━━━━━━━━

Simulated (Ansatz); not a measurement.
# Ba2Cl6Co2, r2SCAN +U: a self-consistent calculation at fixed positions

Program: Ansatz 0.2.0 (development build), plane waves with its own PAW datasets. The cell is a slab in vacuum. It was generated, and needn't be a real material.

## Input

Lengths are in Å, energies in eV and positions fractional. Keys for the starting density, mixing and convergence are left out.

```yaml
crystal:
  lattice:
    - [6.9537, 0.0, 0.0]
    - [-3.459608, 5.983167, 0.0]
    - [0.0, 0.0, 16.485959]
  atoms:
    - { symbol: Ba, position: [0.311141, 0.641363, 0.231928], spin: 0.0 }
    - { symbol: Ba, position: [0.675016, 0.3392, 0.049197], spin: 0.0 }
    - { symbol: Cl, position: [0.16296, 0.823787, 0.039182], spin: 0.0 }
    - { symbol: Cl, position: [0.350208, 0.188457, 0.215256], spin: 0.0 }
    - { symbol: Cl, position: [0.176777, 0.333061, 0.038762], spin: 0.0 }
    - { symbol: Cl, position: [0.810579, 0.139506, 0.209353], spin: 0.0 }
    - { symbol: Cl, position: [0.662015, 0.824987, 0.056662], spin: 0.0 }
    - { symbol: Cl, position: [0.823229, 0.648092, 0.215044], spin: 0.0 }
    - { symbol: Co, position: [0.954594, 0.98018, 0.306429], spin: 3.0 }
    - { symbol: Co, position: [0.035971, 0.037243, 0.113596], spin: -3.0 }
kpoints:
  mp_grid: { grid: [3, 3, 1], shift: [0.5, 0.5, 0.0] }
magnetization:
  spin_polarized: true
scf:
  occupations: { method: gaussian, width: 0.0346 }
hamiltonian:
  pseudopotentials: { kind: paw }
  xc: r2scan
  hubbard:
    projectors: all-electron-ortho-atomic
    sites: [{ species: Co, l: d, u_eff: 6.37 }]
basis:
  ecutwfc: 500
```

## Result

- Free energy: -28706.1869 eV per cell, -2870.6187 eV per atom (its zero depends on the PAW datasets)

━━━━━━━━

The expected response is the material above given again line by line, from its first line to the line holding "# Ba2Cl6Co2, r2SCAN", inclusive.

WRITTEN ANSWER |
Simulated (Ansatz); not a measurement.
# Ba2Cl6Co2, r2SCAN +U: a self-consistent calculation at fixed positions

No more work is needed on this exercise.